......
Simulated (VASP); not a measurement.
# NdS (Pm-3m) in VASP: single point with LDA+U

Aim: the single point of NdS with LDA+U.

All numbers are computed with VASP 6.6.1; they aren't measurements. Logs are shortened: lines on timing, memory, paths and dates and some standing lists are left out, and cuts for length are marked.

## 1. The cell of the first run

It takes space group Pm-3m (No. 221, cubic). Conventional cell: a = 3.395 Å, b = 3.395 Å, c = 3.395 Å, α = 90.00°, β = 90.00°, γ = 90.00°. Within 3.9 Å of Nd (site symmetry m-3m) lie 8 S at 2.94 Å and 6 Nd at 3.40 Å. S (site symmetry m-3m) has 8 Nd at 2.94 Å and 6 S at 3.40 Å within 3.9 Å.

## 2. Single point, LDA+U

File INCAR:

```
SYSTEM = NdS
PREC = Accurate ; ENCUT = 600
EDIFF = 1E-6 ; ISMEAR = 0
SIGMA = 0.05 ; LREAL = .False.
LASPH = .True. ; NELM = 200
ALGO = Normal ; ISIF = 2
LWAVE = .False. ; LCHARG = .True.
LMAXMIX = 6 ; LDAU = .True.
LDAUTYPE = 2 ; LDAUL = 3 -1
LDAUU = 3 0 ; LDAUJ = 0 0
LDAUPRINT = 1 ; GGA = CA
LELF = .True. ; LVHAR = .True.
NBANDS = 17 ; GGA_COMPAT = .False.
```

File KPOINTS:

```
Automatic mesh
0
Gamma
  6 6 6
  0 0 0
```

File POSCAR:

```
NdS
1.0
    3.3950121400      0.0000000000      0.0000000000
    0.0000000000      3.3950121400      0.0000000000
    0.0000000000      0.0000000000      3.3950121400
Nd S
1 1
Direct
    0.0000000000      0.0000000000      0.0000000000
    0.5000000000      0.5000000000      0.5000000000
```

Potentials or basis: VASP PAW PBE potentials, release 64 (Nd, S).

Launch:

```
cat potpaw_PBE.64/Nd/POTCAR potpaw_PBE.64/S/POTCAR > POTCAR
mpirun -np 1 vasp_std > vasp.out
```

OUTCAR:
......

Work request:
Which lines run from the first of the listing to the line containing "## 1. The cell of the first run"? Reproduce those exactly, both ends included.

Expected answer:
Simulated (VASP); not a measurement.
# NdS (Pm-3m) in VASP: single point with LDA+U

Aim: the single point of NdS with LDA+U.

All numbers are computed with VASP 6.6.1; they aren't measurements. Logs are shortened: lines on timing, memory, paths and dates and some standing lists are left out, and cuts for length are marked.

## 1. The cell of the first run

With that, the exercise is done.